Work instruction
From the first line of the material below to the line containing "- Spin: not polarised", repeat every line exactly and add nothing.

### Given data ###

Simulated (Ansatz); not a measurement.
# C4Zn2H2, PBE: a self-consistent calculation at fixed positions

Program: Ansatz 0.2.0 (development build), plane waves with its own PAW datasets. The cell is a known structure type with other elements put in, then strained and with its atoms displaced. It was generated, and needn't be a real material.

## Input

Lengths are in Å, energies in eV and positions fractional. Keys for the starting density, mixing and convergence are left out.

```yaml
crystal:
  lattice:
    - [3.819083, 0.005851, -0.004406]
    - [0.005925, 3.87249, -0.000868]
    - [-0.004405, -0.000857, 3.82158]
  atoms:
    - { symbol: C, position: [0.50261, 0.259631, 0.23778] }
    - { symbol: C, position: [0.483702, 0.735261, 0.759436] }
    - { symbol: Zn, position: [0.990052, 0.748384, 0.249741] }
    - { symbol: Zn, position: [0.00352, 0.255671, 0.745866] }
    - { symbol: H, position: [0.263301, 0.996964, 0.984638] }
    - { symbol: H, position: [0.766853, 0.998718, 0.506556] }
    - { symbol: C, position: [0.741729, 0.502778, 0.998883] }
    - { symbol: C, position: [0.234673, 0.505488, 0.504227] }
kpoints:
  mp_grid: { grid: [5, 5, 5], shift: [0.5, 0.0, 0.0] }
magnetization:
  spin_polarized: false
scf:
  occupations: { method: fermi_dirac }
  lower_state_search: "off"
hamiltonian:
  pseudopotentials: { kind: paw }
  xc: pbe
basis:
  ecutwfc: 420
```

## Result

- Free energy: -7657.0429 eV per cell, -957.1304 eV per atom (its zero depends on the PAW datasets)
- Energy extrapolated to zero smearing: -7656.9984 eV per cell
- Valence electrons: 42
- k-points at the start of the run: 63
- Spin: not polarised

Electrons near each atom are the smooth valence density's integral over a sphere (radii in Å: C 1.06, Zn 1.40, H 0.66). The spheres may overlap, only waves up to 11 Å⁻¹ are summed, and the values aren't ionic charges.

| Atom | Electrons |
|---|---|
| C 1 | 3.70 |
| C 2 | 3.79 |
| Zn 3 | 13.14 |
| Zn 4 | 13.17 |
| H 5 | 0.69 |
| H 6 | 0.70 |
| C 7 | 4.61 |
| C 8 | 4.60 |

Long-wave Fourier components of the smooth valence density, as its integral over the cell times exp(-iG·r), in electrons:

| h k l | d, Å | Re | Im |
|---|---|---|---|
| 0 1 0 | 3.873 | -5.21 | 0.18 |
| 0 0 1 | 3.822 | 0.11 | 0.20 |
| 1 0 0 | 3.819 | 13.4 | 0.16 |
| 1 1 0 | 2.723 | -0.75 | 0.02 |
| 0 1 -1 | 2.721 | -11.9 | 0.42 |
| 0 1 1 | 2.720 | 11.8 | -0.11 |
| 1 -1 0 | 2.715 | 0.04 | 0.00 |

###

Answer box
Simulated (Ansatz); not a measurement.
# C4Zn2H2, PBE: a self-consistent calculation at fixed positions

Program: Ansatz 0.2.0 (development build), plane waves with its own PAW datasets. The cell is a known structure type with other elements put in, then strained and with its atoms displaced. It was generated, and needn't be a real material.

## Input

Lengths are in Å, energies in eV and positions fractional. Keys for the starting density, mixing and convergence are left out.

```yaml
crystal:
  lattice:
    - [3.819083, 0.005851, -0.004406]
    - [0.005925, 3.87249, -0.000868]
    - [-0.004405, -0.000857, 3.82158]
  atoms:
    - { symbol: C, position: [0.50261, 0.259631, 0.23778] }
    - { symbol: C, position: [0.483702, 0.735261, 0.759436] }
    - { symbol: Zn, position: [0.990052, 0.748384, 0.249741] }
    - { symbol: Zn, position: [0.00352, 0.255671, 0.745866] }
    - { symbol: H, position: [0.263301, 0.996964, 0.984638] }
    - { symbol: H, position: [0.766853, 0.998718, 0.506556] }
    - { symbol: C, position: [0.741729, 0.502778, 0.998883] }
    - { symbol: C, position: [0.234673, 0.505488, 0.504227] }
kpoints:
  mp_grid: { grid: [5, 5, 5], shift: [0.5, 0.0, 0.0] }
magnetization:
  spin_polarized: false
scf:
  occupations: { method: fermi_dirac }
  lower_state_search: "off"
hamiltonian:
  pseudopotentials: { kind: paw }
  xc: pbe
basis:
  ecutwfc: 420
```

## Result

- Free energy: -7657.0429 eV per cell, -957.1304 eV per atom (its zero depends on the PAW datasets)
- Energy extrapolated to zero smearing: -7656.9984 eV per cell
- Valence electrons: 42
- k-points at the start of the run: 63
- Spin: not polarised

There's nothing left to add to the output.